-------
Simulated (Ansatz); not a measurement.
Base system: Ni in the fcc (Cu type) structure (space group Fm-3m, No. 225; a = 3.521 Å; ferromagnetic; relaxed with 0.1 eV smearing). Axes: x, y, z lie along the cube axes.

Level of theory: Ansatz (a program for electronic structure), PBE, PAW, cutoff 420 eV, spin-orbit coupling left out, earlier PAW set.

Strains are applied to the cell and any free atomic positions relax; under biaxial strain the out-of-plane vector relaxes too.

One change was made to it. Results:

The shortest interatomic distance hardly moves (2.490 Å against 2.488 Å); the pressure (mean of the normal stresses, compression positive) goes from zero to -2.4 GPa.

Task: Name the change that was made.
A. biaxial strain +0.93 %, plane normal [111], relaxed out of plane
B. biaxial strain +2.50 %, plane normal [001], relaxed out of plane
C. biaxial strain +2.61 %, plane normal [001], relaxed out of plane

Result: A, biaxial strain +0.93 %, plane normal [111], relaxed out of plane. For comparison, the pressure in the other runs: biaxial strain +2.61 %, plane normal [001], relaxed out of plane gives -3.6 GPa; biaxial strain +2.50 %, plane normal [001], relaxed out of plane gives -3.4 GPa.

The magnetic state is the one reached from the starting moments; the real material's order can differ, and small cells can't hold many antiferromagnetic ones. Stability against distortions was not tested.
-------

Repeat the data precisely, reproducing every entry.

Simulated (Ansatz); not a measurement.
Base system: Ni in the fcc (Cu type) structure (space group Fm-3m, No. 225; a = 3.521 Å; ferromagnetic; relaxed with 0.1 eV smearing). Axes: x, y, z lie along the cube axes.

Level of theory: Ansatz (a program for electronic structure), PBE, PAW, cutoff 420 eV, spin-orbit coupling left out, earlier PAW set.

Strains are applied to the cell and any free atomic positions relax; under biaxial strain the out-of-plane vector relaxes too.

One change was made to it. Results:

The shortest interatomic distance hardly moves (2.490 Å against 2.488 Å); the pressure (mean of the normal stresses, compression positive) goes from zero to -2.4 GPa.

Task: Name the change that was made.
A. biaxial strain +0.93 %, plane normal [111], relaxed out of plane
B. biaxial strain +2.50 %, plane normal [001], relaxed out of plane
C. biaxial strain +2.61 %, plane normal [001], relaxed out of plane

Result: A, biaxial strain +0.93 %, plane normal [111], relaxed out of plane. For comparison, the pressure in the other runs: biaxial strain +2.61 %, plane normal [001], relaxed out of plane gives -3.6 GPa; biaxial strain +2.50 %, plane normal [001], relaxed out of plane gives -3.4 GPa.

The magnetic state is the one reached from the starting moments; the real material's order can differ, and small cells can't hold many antiferromagnetic ones. Stability against distortions was not tested.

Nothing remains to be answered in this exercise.